__Data excerpts__.
-.-.-
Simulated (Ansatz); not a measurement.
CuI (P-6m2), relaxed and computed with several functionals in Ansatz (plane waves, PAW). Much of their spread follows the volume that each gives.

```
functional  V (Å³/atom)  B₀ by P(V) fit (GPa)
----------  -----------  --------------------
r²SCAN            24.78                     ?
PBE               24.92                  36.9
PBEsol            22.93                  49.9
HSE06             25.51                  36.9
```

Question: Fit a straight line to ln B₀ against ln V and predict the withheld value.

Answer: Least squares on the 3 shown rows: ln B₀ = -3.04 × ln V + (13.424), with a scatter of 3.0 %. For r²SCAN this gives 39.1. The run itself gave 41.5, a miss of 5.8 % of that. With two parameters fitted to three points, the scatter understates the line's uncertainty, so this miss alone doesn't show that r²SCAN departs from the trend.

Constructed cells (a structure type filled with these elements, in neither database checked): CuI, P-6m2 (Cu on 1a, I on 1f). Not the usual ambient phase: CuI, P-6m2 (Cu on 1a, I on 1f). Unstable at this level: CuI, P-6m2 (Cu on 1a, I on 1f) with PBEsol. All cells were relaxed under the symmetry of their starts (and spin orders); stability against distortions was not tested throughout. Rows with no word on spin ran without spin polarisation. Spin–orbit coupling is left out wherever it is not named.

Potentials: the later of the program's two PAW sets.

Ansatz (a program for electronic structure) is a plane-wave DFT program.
-.-.-

Nothing beyond the line containing "Potentials: the later" is to be output; the lines above, from the first one onward to that line, are to be transcribed exactly.

__Worked solution__.
Simulated (Ansatz); not a measurement.
CuI (P-6m2), relaxed and computed with several functionals in Ansatz (plane waves, PAW). Much of their spread follows the volume that each gives.

```
functional  V (Å³/atom)  B₀ by P(V) fit (GPa)
----------  -----------  --------------------
r²SCAN            24.78                     ?
PBE               24.92                  36.9
PBEsol            22.93                  49.9
HSE06             25.51                  36.9
```

Question: Fit a straight line to ln B₀ against ln V and predict the withheld value.

Answer: Least squares on the 3 shown rows: ln B₀ = -3.04 × ln V + (13.424), with a scatter of 3.0 %. For r²SCAN this gives 39.1. The run itself gave 41.5, a miss of 5.8 % of that. With two parameters fitted to three points, the scatter understates the line's uncertainty, so this miss alone doesn't show that r²SCAN departs from the trend.

Constructed cells (a structure type filled with these elements, in neither database checked): CuI, P-6m2 (Cu on 1a, I on 1f). Not the usual ambient phase: CuI, P-6m2 (Cu on 1a, I on 1f). Unstable at this level: CuI, P-6m2 (Cu on 1a, I on 1f) with PBEsol. All cells were relaxed under the symmetry of their starts (and spin orders); stability against distortions was not tested throughout. Rows with no word on spin ran without spin polarisation. Spin–orbit coupling is left out wherever it is not named.

Potentials: the later of the program's two PAW sets.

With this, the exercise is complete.